▶ **Material supplied**
┏━━

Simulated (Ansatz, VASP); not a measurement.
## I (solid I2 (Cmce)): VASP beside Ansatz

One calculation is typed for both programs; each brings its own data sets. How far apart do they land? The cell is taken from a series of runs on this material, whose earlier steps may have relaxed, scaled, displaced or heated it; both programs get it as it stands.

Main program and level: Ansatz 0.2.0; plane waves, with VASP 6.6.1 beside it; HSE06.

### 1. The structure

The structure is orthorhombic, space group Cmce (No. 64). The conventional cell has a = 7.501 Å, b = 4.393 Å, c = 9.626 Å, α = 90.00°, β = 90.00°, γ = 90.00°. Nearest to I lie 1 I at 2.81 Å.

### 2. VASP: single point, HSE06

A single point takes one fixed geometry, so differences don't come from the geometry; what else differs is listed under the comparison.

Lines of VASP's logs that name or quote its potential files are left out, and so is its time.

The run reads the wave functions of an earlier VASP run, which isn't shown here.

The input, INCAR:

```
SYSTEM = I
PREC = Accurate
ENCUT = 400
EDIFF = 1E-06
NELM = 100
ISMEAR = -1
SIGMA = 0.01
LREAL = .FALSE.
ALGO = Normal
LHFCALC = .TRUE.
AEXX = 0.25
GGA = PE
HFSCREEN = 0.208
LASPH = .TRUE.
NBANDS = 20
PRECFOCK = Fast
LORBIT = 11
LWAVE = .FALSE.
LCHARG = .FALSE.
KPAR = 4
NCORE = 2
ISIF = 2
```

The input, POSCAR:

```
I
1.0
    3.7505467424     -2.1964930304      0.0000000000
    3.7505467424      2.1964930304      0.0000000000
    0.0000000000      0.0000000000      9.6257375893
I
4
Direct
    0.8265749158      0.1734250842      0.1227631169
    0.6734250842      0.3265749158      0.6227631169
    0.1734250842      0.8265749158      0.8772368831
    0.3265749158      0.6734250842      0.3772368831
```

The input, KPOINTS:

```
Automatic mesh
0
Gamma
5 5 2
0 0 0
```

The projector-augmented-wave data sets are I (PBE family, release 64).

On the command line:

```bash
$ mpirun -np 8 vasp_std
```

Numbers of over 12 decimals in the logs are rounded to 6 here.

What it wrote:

┗━━

▶ **Work instruction**
Reproduce exactly the lines of the records above from the one with "The run reads" to the one with "Numbers of over", both included, and leave out everything else.

▶ **Expected answer**
The run reads the wave functions of an earlier VASP run, which isn't shown here.

The input, INCAR:

```
SYSTEM = I
PREC = Accurate
ENCUT = 400
EDIFF = 1E-06
NELM = 100
ISMEAR = -1
SIGMA = 0.01
LREAL = .FALSE.
ALGO = Normal
LHFCALC = .TRUE.
AEXX = 0.25
GGA = PE
HFSCREEN = 0.208
LASPH = .TRUE.
NBANDS = 20
PRECFOCK = Fast
LORBIT = 11
LWAVE = .FALSE.
LCHARG = .FALSE.
KPAR = 4
NCORE = 2
ISIF = 2
```

The input, POSCAR:

```
I
1.0
    3.7505467424     -2.1964930304      0.0000000000
    3.7505467424      2.1964930304      0.0000000000
    0.0000000000      0.0000000000      9.6257375893
I
4
Direct
    0.8265749158      0.1734250842      0.1227631169
    0.6734250842      0.3265749158      0.6227631169
    0.1734250842      0.8265749158      0.8772368831
    0.3265749158      0.6734250842      0.3772368831
```

The input, KPOINTS:

```
Automatic mesh
0
Gamma
5 5 2
0 0 0
```

The projector-augmented-wave data sets are I (PBE family, release 64).

On the command line:

```bash
$ mpirun -np 8 vasp_std
```

Numbers of over 12 decimals in the logs are rounded to 6 here.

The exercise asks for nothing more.